■ **Record set**:
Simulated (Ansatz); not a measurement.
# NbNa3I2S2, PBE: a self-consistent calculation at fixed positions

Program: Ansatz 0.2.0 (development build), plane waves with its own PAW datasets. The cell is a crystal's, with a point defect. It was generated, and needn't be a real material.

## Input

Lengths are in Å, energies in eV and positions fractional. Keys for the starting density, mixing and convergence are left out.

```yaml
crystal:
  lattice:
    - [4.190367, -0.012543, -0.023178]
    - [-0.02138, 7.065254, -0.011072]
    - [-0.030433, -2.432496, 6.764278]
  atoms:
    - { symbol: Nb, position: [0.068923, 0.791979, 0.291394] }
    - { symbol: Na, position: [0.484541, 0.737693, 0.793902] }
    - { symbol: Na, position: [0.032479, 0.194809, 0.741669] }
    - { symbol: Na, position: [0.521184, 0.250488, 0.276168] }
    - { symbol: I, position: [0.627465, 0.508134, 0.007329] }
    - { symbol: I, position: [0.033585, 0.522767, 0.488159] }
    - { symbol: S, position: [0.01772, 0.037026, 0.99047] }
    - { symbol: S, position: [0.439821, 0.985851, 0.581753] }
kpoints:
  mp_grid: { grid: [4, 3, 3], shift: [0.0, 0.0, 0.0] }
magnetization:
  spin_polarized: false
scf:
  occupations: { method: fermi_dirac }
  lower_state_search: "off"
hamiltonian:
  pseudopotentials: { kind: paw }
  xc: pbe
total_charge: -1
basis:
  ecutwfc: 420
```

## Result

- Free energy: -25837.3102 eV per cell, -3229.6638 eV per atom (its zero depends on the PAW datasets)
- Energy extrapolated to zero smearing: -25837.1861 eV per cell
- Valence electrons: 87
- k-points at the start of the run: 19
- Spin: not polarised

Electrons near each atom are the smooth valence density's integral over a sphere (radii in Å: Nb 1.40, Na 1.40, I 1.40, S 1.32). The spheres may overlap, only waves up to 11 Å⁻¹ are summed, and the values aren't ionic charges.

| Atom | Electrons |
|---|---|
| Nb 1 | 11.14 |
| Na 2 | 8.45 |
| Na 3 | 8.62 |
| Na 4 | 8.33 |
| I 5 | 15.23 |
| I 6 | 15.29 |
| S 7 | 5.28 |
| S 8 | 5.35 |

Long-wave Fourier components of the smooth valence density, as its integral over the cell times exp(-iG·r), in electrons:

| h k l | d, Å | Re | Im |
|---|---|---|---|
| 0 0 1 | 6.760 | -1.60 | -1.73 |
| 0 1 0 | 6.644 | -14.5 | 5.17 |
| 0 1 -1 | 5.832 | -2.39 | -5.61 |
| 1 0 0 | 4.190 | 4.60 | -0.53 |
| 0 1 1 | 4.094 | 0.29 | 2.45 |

■ **Action item**:
Write out the records above exactly, from the opening line to the line with "- Energy extrapolated", including both, with nothing added.

■ **Result**:
Simulated (Ansatz); not a measurement.
# NbNa3I2S2, PBE: a self-consistent calculation at fixed positions

Program: Ansatz 0.2.0 (development build), plane waves with its own PAW datasets. The cell is a crystal's, with a point defect. It was generated, and needn't be a real material.

## Input

Lengths are in Å, energies in eV and positions fractional. Keys for the starting density, mixing and convergence are left out.

```yaml
crystal:
  lattice:
    - [4.190367, -0.012543, -0.023178]
    - [-0.02138, 7.065254, -0.011072]
    - [-0.030433, -2.432496, 6.764278]
  atoms:
    - { symbol: Nb, position: [0.068923, 0.791979, 0.291394] }
    - { symbol: Na, position: [0.484541, 0.737693, 0.793902] }
    - { symbol: Na, position: [0.032479, 0.194809, 0.741669] }
    - { symbol: Na, position: [0.521184, 0.250488, 0.276168] }
    - { symbol: I, position: [0.627465, 0.508134, 0.007329] }
    - { symbol: I, position: [0.033585, 0.522767, 0.488159] }
    - { symbol: S, position: [0.01772, 0.037026, 0.99047] }
    - { symbol: S, position: [0.439821, 0.985851, 0.581753] }
kpoints:
  mp_grid: { grid: [4, 3, 3], shift: [0.0, 0.0, 0.0] }
magnetization:
  spin_polarized: false
scf:
  occupations: { method: fermi_dirac }
  lower_state_search: "off"
hamiltonian:
  pseudopotentials: { kind: paw }
  xc: pbe
total_charge: -1
basis:
  ecutwfc: 420
```

## Result

- Free energy: -25837.3102 eV per cell, -3229.6638 eV per atom (its zero depends on the PAW datasets)
- Energy extrapolated to zero smearing: -25837.1861 eV per cell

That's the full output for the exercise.